Material shown:
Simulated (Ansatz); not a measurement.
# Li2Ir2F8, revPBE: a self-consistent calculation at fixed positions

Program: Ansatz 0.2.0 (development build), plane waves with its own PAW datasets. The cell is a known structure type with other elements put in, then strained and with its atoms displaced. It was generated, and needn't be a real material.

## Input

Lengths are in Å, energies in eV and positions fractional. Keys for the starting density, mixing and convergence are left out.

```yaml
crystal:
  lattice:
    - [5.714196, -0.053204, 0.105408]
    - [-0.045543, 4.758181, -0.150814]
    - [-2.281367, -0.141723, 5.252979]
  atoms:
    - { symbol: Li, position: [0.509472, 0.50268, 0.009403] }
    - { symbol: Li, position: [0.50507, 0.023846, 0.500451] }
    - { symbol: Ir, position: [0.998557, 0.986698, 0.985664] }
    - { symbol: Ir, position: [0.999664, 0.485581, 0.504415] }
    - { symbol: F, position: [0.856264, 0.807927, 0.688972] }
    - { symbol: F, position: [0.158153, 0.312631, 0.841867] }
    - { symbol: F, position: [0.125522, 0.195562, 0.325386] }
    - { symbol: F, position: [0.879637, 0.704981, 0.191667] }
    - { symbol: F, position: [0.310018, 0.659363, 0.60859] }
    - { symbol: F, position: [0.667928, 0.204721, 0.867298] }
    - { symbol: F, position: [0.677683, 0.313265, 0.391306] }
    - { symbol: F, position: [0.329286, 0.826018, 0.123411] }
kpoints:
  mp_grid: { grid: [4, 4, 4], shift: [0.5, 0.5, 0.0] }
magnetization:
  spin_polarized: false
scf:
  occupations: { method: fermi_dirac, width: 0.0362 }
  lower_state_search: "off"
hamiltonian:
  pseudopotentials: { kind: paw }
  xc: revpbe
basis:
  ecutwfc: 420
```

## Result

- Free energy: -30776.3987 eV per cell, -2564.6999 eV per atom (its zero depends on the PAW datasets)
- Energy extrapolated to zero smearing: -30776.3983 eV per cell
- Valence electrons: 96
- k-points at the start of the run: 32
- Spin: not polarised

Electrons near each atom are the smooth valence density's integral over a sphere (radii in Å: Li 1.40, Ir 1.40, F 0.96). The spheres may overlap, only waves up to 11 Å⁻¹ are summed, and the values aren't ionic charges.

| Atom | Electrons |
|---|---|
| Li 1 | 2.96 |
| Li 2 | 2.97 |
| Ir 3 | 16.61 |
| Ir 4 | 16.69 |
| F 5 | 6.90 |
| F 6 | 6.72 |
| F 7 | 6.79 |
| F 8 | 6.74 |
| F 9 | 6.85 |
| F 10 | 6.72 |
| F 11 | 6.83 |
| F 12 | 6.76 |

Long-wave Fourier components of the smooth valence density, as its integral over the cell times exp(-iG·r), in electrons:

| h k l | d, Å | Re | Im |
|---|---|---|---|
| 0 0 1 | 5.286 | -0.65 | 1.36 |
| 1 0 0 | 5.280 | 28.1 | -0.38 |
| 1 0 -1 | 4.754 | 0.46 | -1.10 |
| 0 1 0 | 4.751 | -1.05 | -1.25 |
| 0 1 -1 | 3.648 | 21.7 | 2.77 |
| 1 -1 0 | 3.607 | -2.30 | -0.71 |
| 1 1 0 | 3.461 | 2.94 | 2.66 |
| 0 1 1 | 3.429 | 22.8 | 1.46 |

Required action:
Would you set down, word for word, the lines from the opening of the entries above through the line with "Program: Ansatz 0.2.0", both included, and no others?

Answer section:
Simulated (Ansatz); not a measurement.
# Li2Ir2F8, revPBE: a self-consistent calculation at fixed positions

Program: Ansatz 0.2.0 (development build), plane waves with its own PAW datasets. The cell is a known structure type with other elements put in, then strained and with its atoms displaced. It was generated, and needn't be a real material.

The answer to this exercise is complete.